| Data under study |
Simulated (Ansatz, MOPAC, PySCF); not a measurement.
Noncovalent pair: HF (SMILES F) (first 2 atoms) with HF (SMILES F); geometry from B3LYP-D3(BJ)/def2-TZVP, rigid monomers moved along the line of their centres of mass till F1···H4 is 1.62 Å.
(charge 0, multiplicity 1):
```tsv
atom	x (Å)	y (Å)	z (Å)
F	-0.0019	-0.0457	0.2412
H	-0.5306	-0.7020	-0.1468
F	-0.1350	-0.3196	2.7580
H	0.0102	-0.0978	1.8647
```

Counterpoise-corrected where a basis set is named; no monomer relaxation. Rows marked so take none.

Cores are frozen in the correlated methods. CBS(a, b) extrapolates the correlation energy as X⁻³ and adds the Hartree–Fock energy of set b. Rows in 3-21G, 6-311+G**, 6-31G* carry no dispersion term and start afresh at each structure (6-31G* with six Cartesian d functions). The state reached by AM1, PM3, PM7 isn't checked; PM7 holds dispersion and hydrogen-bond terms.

| Action item |
Would you restate exactly the lines of the material above, from its opening line through the line with "Counterpoise-corrected where a", and output only those?

| Exercise response |
Simulated (Ansatz, MOPAC, PySCF); not a measurement.
Noncovalent pair: HF (SMILES F) (first 2 atoms) with HF (SMILES F); geometry from B3LYP-D3(BJ)/def2-TZVP, rigid monomers moved along the line of their centres of mass till F1···H4 is 1.62 Å.
(charge 0, multiplicity 1):
```tsv
atom	x (Å)	y (Å)	z (Å)
F	-0.0019	-0.0457	0.2412
H	-0.5306	-0.7020	-0.1468
F	-0.1350	-0.3196	2.7580
H	0.0102	-0.0978	1.8647
```

Counterpoise-corrected where a basis set is named; no monomer relaxation. Rows marked so take none.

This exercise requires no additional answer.